== Provided data ==
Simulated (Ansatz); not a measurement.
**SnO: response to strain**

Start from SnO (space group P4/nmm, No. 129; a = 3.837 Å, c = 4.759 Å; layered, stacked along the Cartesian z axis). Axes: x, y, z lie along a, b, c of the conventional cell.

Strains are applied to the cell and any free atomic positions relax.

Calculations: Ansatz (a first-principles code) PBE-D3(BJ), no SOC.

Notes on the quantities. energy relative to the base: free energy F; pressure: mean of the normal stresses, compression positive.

== Work item ==
Every piece of the data must be set down exactly. Omit nothing.

== Answer area ==
Simulated (Ansatz); not a measurement.
**SnO: response to strain**

Start from SnO (space group P4/nmm, No. 129; a = 3.837 Å, c = 4.759 Å; layered, stacked along the Cartesian z axis). Axes: x, y, z lie along a, b, c of the conventional cell.

Strains are applied to the cell and any free atomic positions relax.

Calculations: Ansatz (a first-principles code) PBE-D3(BJ), no SOC.

Notes on the quantities. energy relative to the base: free energy F; pressure: mean of the normal stresses, compression positive.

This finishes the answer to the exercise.